From the first entry to the last, repeat the listing exactly.

> Record excerpts
■ ■ ■ ■ ■ ■ ■

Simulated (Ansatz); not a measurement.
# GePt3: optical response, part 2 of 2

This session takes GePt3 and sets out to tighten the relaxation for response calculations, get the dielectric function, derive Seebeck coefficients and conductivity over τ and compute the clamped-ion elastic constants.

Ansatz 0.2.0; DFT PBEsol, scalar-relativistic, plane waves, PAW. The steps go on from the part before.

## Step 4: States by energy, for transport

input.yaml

■ ■ ■ ■ ■ ■ ■

> Exercise output
Simulated (Ansatz); not a measurement.
# GePt3: optical response, part 2 of 2

This session takes GePt3 and sets out to tighten the relaxation for response calculations, get the dielectric function, derive Seebeck coefficients and conductivity over τ and compute the clamped-ion elastic constants.

Ansatz 0.2.0; DFT PBEsol, scalar-relativistic, plane waves, PAW. The steps go on from the part before.

## Step 4: States by energy, for transport

input.yaml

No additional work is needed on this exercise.